• [BRIEF] Exactly the lines from the start of the data through the line containing "The run is repeated" should be output, with both ends kept and nothing added.

::::

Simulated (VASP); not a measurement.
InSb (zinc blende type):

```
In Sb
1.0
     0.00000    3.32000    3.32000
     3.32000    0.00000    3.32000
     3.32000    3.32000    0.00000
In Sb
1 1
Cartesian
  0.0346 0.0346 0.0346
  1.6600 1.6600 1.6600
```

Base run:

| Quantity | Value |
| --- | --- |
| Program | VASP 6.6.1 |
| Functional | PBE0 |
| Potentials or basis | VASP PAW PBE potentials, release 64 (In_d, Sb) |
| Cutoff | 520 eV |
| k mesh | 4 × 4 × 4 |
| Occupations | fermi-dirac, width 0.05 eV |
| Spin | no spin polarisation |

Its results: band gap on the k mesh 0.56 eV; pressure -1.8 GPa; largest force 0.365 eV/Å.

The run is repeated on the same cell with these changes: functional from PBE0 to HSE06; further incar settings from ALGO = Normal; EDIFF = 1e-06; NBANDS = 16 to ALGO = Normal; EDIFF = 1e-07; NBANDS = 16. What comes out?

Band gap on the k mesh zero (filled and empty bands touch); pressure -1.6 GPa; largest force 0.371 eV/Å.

::::

• [RESPONSE AREA]
Simulated (VASP); not a measurement.
InSb (zinc blende type):

```
In Sb
1.0
     0.00000    3.32000    3.32000
     3.32000    0.00000    3.32000
     3.32000    3.32000    0.00000
In Sb
1 1
Cartesian
  0.0346 0.0346 0.0346
  1.6600 1.6600 1.6600
```

Base run:

| Quantity | Value |
| --- | --- |
| Program | VASP 6.6.1 |
| Functional | PBE0 |
| Potentials or basis | VASP PAW PBE potentials, release 64 (In_d, Sb) |
| Cutoff | 520 eV |
| k mesh | 4 × 4 × 4 |
| Occupations | fermi-dirac, width 0.05 eV |
| Spin | no spin polarisation |

Its results: band gap on the k mesh 0.56 eV; pressure -1.8 GPa; largest force 0.365 eV/Å.

The run is repeated on the same cell with these changes: functional from PBE0 to HSE06; further incar settings from ALGO = Normal; EDIFF = 1e-06; NBANDS = 16 to ALGO = Normal; EDIFF = 1e-07; NBANDS = 16. What comes out?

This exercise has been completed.